_REQUIREMENT:_ In the records that follow, the lines from the one containing "Program: VASP 6.6.1." to the one containing "## (1) The cell of the first run", inclusive, are to be given again exactly.

_SOURCE DATA:_
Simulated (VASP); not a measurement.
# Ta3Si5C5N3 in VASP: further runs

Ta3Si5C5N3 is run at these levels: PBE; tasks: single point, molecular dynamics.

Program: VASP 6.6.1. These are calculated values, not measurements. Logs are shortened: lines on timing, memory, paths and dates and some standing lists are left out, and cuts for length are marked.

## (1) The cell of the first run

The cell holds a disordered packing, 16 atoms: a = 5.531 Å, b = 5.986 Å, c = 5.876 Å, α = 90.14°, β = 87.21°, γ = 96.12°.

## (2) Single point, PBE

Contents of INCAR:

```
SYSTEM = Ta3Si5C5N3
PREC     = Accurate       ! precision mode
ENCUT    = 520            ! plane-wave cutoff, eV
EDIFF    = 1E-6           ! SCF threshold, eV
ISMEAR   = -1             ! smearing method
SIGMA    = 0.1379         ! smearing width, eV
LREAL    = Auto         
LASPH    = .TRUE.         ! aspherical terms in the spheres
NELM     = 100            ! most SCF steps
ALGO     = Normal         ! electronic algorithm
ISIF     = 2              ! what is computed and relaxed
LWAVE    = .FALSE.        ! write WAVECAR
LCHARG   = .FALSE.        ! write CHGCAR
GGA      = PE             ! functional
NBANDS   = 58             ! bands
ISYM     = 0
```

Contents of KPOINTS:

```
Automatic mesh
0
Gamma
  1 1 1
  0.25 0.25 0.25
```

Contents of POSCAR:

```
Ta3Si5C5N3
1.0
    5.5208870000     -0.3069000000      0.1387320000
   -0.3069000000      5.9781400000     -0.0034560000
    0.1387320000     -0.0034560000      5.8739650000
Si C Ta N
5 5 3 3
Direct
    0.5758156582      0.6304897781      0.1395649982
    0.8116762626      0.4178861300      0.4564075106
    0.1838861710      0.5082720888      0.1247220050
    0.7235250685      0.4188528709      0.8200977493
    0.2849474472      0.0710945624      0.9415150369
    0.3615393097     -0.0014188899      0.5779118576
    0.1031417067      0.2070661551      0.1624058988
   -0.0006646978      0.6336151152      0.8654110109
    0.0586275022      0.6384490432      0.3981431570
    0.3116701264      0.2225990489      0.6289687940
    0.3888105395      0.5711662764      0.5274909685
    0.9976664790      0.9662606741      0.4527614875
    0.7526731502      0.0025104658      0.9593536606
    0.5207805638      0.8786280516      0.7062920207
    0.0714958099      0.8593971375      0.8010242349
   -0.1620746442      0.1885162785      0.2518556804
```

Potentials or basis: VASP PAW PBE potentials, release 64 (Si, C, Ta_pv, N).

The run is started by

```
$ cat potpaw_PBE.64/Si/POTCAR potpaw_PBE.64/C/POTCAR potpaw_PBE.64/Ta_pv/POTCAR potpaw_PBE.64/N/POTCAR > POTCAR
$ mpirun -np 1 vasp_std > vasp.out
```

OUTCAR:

_TASK SOLUTION:_
Program: VASP 6.6.1. These are calculated values, not measurements. Logs are shortened: lines on timing, memory, paths and dates and some standing lists are left out, and cuts for length are marked.

## (1) The cell of the first run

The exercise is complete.